= TASK ITEM =
Set the records down again. Match every line exactly.

= DATA UNDER STUDY =
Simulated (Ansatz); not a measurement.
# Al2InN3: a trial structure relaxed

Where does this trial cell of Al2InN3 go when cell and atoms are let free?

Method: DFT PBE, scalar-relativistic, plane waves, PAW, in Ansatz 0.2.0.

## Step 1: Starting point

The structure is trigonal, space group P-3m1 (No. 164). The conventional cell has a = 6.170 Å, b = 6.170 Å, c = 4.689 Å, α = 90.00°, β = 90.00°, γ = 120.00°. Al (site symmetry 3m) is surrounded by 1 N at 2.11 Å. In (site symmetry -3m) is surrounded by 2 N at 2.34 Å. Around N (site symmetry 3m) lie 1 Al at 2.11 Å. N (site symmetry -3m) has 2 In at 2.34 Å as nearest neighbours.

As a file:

= PROBLEM SOLUTION =
Simulated (Ansatz); not a measurement.
# Al2InN3: a trial structure relaxed

Where does this trial cell of Al2InN3 go when cell and atoms are let free?

Method: DFT PBE, scalar-relativistic, plane waves, PAW, in Ansatz 0.2.0.

## Step 1: Starting point

The structure is trigonal, space group P-3m1 (No. 164). The conventional cell has a = 6.170 Å, b = 6.170 Å, c = 4.689 Å, α = 90.00°, β = 90.00°, γ = 120.00°. Al (site symmetry 3m) is surrounded by 1 N at 2.11 Å. In (site symmetry -3m) is surrounded by 2 N at 2.34 Å. Around N (site symmetry 3m) lie 1 Al at 2.11 Å. N (site symmetry -3m) has 2 In at 2.34 Å as nearest neighbours.

As a file:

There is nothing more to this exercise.